[TASK ITEM] Every entry below is to be retyped exactly as it appears.

[GIVEN ENTRIES]
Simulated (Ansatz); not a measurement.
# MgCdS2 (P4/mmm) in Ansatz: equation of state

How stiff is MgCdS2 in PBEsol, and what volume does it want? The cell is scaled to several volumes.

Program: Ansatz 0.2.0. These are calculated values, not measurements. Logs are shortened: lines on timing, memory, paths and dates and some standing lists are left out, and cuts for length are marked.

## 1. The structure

[EXERCISE SOLUTION]
Simulated (Ansatz); not a measurement.
# MgCdS2 (P4/mmm) in Ansatz: equation of state

How stiff is MgCdS2 in PBEsol, and what volume does it want? The cell is scaled to several volumes.

Program: Ansatz 0.2.0. These are calculated values, not measurements. Logs are shortened: lines on timing, memory, paths and dates and some standing lists are left out, and cuts for length are marked.

## 1. The structure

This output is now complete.